WORK REQUEST - Write out exactly the lines of the entries below, from the first through the line containing "- Valence electrons: 22", and nothing beyond them.

☆ ☆ ☆ ☆ ☆ ☆ ☆

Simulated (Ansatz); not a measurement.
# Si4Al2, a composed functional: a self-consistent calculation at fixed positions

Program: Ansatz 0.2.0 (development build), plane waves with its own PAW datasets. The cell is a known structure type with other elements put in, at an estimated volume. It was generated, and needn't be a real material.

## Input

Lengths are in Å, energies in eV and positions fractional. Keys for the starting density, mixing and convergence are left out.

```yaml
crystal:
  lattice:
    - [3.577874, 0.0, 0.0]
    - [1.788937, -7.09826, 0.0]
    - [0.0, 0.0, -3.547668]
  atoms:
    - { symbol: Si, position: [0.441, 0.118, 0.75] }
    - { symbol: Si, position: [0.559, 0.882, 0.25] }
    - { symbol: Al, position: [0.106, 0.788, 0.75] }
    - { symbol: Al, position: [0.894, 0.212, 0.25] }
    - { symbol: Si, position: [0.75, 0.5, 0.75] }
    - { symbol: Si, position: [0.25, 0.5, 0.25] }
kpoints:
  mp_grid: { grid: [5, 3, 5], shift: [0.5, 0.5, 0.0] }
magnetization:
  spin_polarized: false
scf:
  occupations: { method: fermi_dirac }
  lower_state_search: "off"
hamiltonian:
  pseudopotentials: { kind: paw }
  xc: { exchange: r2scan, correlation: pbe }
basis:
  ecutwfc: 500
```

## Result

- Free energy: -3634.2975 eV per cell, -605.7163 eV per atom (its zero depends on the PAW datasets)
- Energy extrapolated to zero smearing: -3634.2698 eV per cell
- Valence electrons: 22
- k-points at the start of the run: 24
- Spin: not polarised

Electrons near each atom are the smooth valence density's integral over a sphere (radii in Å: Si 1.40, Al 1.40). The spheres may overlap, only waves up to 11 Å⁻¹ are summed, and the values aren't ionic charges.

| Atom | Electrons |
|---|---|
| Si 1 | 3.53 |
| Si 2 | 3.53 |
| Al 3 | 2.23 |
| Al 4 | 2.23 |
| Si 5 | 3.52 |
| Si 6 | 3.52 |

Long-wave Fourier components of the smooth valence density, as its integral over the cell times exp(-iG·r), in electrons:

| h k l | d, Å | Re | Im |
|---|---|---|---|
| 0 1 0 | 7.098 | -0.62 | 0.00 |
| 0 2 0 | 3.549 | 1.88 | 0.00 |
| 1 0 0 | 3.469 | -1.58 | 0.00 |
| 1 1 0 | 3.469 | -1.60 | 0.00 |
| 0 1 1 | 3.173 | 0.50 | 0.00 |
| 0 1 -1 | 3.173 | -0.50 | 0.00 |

☆ ☆ ☆ ☆ ☆ ☆ ☆

ANSWER SECTION -
Simulated (Ansatz); not a measurement.
# Si4Al2, a composed functional: a self-consistent calculation at fixed positions

Program: Ansatz 0.2.0 (development build), plane waves with its own PAW datasets. The cell is a known structure type with other elements put in, at an estimated volume. It was generated, and needn't be a real material.

## Input

Lengths are in Å, energies in eV and positions fractional. Keys for the starting density, mixing and convergence are left out.

```yaml
crystal:
  lattice:
    - [3.577874, 0.0, 0.0]
    - [1.788937, -7.09826, 0.0]
    - [0.0, 0.0, -3.547668]
  atoms:
    - { symbol: Si, position: [0.441, 0.118, 0.75] }
    - { symbol: Si, position: [0.559, 0.882, 0.25] }
    - { symbol: Al, position: [0.106, 0.788, 0.75] }
    - { symbol: Al, position: [0.894, 0.212, 0.25] }
    - { symbol: Si, position: [0.75, 0.5, 0.75] }
    - { symbol: Si, position: [0.25, 0.5, 0.25] }
kpoints:
  mp_grid: { grid: [5, 3, 5], shift: [0.5, 0.5, 0.0] }
magnetization:
  spin_polarized: false
scf:
  occupations: { method: fermi_dirac }
  lower_state_search: "off"
hamiltonian:
  pseudopotentials: { kind: paw }
  xc: { exchange: r2scan, correlation: pbe }
basis:
  ecutwfc: 500
```

## Result

- Free energy: -3634.2975 eV per cell, -605.7163 eV per atom (its zero depends on the PAW datasets)
- Energy extrapolated to zero smearing: -3634.2698 eV per cell
- Valence electrons: 22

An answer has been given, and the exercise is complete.